Assignment ->
Write out each record again exactly as it stands.

##############################

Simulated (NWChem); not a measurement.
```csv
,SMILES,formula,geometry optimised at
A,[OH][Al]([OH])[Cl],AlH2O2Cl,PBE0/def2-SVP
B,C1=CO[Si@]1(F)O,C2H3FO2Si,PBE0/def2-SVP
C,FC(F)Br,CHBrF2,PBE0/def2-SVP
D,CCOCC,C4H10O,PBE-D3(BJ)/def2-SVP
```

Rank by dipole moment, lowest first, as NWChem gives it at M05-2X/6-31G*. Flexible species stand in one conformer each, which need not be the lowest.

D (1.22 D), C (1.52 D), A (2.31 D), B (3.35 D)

##############################

Task output ->
Simulated (NWChem); not a measurement.
```csv
,SMILES,formula,geometry optimised at
A,[OH][Al]([OH])[Cl],AlH2O2Cl,PBE0/def2-SVP
B,C1=CO[Si@]1(F)O,C2H3FO2Si,PBE0/def2-SVP
C,FC(F)Br,CHBrF2,PBE0/def2-SVP
D,CCOCC,C4H10O,PBE-D3(BJ)/def2-SVP
```

Rank by dipole moment, lowest first, as NWChem gives it at M05-2X/6-31G*. Flexible species stand in one conformer each, which need not be the lowest.

D (1.22 D), C (1.52 D), A (2.31 D), B (3.35 D)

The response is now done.